→ **ACTIVITY**
Take the entries below and print only the lines from the one with "atoms | crystal |" through the one with "show it best?", exactly as they stand, both ends included.

|---|

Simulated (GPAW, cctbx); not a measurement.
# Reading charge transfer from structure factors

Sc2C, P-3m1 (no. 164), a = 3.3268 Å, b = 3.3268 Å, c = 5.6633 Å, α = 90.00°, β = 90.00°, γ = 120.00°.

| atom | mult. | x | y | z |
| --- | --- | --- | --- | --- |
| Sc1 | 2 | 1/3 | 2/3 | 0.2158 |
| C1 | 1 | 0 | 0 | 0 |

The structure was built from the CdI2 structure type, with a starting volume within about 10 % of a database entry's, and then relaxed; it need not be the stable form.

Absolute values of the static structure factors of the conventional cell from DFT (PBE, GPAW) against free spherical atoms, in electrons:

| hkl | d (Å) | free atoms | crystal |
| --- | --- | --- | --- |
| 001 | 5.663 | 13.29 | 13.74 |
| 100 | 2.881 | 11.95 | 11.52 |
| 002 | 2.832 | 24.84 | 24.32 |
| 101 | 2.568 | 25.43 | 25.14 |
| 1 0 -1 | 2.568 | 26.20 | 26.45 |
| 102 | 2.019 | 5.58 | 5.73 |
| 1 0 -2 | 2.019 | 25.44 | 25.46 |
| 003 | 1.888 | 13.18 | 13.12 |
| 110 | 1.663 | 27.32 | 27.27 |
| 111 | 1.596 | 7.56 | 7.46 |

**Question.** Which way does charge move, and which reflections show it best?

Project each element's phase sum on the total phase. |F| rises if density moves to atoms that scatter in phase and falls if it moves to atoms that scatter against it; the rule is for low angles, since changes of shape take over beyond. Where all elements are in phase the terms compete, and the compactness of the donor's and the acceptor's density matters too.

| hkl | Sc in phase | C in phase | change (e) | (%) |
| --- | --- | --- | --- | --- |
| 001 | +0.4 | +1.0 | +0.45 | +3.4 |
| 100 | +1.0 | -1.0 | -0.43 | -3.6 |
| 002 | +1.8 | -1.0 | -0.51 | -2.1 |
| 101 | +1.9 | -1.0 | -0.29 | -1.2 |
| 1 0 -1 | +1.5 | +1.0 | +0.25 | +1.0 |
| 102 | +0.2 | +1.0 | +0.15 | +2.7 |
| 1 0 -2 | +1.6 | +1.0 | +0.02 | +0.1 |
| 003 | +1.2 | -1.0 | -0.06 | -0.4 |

|---|

→ **PROBLEM SOLUTION**
| hkl | d (Å) | free atoms | crystal |
| --- | --- | --- | --- |
| 001 | 5.663 | 13.29 | 13.74 |
| 100 | 2.881 | 11.95 | 11.52 |
| 002 | 2.832 | 24.84 | 24.32 |
| 101 | 2.568 | 25.43 | 25.14 |
| 1 0 -1 | 2.568 | 26.20 | 26.45 |
| 102 | 2.019 | 5.58 | 5.73 |
| 1 0 -2 | 2.019 | 25.44 | 25.46 |
| 003 | 1.888 | 13.18 | 13.12 |
| 110 | 1.663 | 27.32 | 27.27 |
| 111 | 1.596 | 7.56 | 7.46 |

**Question.** Which way does charge move, and which reflections show it best?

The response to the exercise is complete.